» **TASK ITEM**
Give back the entries exactly, ending with the "This script for" line.

[ENTRIES PROVIDED Boundary: Start]

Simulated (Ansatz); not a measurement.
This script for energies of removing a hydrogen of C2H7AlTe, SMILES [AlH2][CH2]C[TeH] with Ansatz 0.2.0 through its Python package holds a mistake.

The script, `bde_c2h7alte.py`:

[ENTRIES PROVIDED Boundary: End]

» **EXERCISE SOLUTION**
Simulated (Ansatz); not a measurement.
This script for energies of removing a hydrogen of C2H7AlTe, SMILES [AlH2][CH2]C[TeH] with Ansatz 0.2.0 through its Python package holds a mistake.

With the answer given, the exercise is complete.